▶ Required action: In the material below, the lines from the one containing "# Acid mine or pickling water" through the one containing "Valence states are taken as typed." are to be given again exactly, ends included, and no others.

▶ Information provided:
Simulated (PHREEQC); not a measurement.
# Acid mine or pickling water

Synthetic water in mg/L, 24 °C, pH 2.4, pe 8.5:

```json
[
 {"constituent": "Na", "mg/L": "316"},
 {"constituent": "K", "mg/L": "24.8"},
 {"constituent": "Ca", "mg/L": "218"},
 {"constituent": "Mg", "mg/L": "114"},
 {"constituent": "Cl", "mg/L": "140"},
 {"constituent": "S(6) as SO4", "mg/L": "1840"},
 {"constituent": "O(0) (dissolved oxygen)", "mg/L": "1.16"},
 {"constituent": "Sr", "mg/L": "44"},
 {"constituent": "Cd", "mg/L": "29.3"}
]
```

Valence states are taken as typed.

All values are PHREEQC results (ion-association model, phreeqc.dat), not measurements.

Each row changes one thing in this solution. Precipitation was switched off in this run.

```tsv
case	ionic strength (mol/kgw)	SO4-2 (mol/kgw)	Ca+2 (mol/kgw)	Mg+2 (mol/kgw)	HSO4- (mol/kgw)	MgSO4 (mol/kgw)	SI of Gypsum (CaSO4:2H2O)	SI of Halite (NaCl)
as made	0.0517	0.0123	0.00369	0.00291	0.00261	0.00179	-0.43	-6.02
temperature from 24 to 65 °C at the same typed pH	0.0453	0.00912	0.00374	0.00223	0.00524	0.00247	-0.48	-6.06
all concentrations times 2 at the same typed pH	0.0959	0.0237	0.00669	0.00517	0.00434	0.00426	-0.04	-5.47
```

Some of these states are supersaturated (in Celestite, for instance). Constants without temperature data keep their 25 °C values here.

▶ Task answer:
# Acid mine or pickling water

Synthetic water in mg/L, 24 °C, pH 2.4, pe 8.5:

```json
[
 {"constituent": "Na", "mg/L": "316"},
 {"constituent": "K", "mg/L": "24.8"},
 {"constituent": "Ca", "mg/L": "218"},
 {"constituent": "Mg", "mg/L": "114"},
 {"constituent": "Cl", "mg/L": "140"},
 {"constituent": "S(6) as SO4", "mg/L": "1840"},
 {"constituent": "O(0) (dissolved oxygen)", "mg/L": "1.16"},
 {"constituent": "Sr", "mg/L": "44"},
 {"constituent": "Cd", "mg/L": "29.3"}
]
```

Valence states are taken as typed.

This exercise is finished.